## Required action
Copy out, exactly, the first line of the entries below and every line after it through the one containing "## 2. Quick check of gap, pressure and forces".

## Dataset
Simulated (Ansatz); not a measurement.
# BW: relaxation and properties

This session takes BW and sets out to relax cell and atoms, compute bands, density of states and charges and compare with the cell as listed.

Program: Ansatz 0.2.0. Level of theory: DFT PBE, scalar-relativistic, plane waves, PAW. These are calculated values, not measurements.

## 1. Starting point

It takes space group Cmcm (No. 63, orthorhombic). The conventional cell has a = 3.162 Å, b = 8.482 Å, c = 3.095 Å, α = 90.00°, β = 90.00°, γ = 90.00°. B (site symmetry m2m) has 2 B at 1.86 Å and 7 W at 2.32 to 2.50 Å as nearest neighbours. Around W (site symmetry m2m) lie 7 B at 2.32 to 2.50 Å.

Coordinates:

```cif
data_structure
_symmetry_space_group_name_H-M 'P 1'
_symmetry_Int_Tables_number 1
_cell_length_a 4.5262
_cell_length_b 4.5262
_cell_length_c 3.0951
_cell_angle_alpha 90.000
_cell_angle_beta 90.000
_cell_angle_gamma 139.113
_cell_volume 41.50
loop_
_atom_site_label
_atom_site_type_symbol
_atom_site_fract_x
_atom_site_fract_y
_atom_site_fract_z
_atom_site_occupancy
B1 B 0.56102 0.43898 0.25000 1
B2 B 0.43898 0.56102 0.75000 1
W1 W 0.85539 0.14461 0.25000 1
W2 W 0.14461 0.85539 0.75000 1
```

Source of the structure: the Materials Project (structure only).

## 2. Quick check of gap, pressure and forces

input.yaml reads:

## Answer box
Simulated (Ansatz); not a measurement.
# BW: relaxation and properties

This session takes BW and sets out to relax cell and atoms, compute bands, density of states and charges and compare with the cell as listed.

Program: Ansatz 0.2.0. Level of theory: DFT PBE, scalar-relativistic, plane waves, PAW. These are calculated values, not measurements.

## 1. Starting point

It takes space group Cmcm (No. 63, orthorhombic). The conventional cell has a = 3.162 Å, b = 8.482 Å, c = 3.095 Å, α = 90.00°, β = 90.00°, γ = 90.00°. B (site symmetry m2m) has 2 B at 1.86 Å and 7 W at 2.32 to 2.50 Å as nearest neighbours. Around W (site symmetry m2m) lie 7 B at 2.32 to 2.50 Å.

Coordinates:

```cif
data_structure
_symmetry_space_group_name_H-M 'P 1'
_symmetry_Int_Tables_number 1
_cell_length_a 4.5262
_cell_length_b 4.5262
_cell_length_c 3.0951
_cell_angle_alpha 90.000
_cell_angle_beta 90.000
_cell_angle_gamma 139.113
_cell_volume 41.50
loop_
_atom_site_label
_atom_site_type_symbol
_atom_site_fract_x
_atom_site_fract_y
_atom_site_fract_z
_atom_site_occupancy
B1 B 0.56102 0.43898 0.25000 1
B2 B 0.43898 0.56102 0.75000 1
W1 W 0.85539 0.14461 0.25000 1
W2 W 0.14461 0.85539 0.75000 1
```

Source of the structure: the Materials Project (structure only).

## 2. Quick check of gap, pressure and forces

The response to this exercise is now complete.